Exercise: Retype every entry precisely and keep each line whole.

Information shown: Begin
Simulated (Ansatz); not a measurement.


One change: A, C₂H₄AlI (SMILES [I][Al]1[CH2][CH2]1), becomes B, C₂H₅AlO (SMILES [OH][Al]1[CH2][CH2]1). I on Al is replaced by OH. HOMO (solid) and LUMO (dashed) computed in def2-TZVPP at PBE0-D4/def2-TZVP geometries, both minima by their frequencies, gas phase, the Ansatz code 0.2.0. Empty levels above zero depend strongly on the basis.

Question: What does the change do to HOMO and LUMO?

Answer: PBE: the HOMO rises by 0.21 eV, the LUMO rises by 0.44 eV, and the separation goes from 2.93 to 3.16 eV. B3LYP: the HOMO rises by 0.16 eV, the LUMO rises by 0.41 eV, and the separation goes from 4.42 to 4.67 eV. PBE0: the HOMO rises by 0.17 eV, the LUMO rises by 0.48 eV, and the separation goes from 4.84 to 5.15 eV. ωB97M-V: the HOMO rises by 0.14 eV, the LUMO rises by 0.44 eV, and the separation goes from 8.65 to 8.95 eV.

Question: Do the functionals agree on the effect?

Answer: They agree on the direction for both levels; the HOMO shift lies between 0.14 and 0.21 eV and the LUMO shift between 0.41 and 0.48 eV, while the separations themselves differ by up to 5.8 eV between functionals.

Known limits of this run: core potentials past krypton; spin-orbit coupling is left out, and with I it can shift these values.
Information shown: End

Task output:
Simulated (Ansatz); not a measurement.


One change: A, C₂H₄AlI (SMILES [I][Al]1[CH2][CH2]1), becomes B, C₂H₅AlO (SMILES [OH][Al]1[CH2][CH2]1). I on Al is replaced by OH. HOMO (solid) and LUMO (dashed) computed in def2-TZVPP at PBE0-D4/def2-TZVP geometries, both minima by their frequencies, gas phase, the Ansatz code 0.2.0. Empty levels above zero depend strongly on the basis.

Question: What does the change do to HOMO and LUMO?

Answer: PBE: the HOMO rises by 0.21 eV, the LUMO rises by 0.44 eV, and the separation goes from 2.93 to 3.16 eV. B3LYP: the HOMO rises by 0.16 eV, the LUMO rises by 0.41 eV, and the separation goes from 4.42 to 4.67 eV. PBE0: the HOMO rises by 0.17 eV, the LUMO rises by 0.48 eV, and the separation goes from 4.84 to 5.15 eV. ωB97M-V: the HOMO rises by 0.14 eV, the LUMO rises by 0.44 eV, and the separation goes from 8.65 to 8.95 eV.

Question: Do the functionals agree on the effect?

Answer: They agree on the direction for both levels; the HOMO shift lies between 0.14 and 0.21 eV and the LUMO shift between 0.41 and 0.48 eV, while the separations themselves differ by up to 5.8 eV between functionals.

Known limits of this run: core potentials past krypton; spin-orbit coupling is left out, and with I it can shift these values.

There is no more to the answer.